*RECORD EXTRACTS*.
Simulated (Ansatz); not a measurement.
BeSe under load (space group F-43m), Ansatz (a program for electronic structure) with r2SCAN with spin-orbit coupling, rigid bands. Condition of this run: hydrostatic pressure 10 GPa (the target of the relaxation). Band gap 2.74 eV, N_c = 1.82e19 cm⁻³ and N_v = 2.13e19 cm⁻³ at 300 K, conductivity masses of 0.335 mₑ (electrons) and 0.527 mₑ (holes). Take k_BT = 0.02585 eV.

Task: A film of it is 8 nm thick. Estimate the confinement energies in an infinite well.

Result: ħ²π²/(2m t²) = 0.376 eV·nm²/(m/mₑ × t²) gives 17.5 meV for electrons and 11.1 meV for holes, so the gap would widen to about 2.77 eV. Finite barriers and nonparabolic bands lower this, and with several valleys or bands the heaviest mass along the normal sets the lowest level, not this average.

*REQUIRED ACTION*. The output should be a character-exact copy of all entries.

*EXPECTED ANSWER*.
Simulated (Ansatz); not a measurement.
BeSe under load (space group F-43m), Ansatz (a program for electronic structure) with r2SCAN with spin-orbit coupling, rigid bands. Condition of this run: hydrostatic pressure 10 GPa (the target of the relaxation). Band gap 2.74 eV, N_c = 1.82e19 cm⁻³ and N_v = 2.13e19 cm⁻³ at 300 K, conductivity masses of 0.335 mₑ (electrons) and 0.527 mₑ (holes). Take k_BT = 0.02585 eV.

Task: A film of it is 8 nm thick. Estimate the confinement energies in an infinite well.

Result: ħ²π²/(2m t²) = 0.376 eV·nm²/(m/mₑ × t²) gives 17.5 meV for electrons and 11.1 meV for holes, so the gap would widen to about 2.77 eV. Finite barriers and nonparabolic bands lower this, and with several valleys or bands the heaviest mass along the normal sets the lowest level, not this average.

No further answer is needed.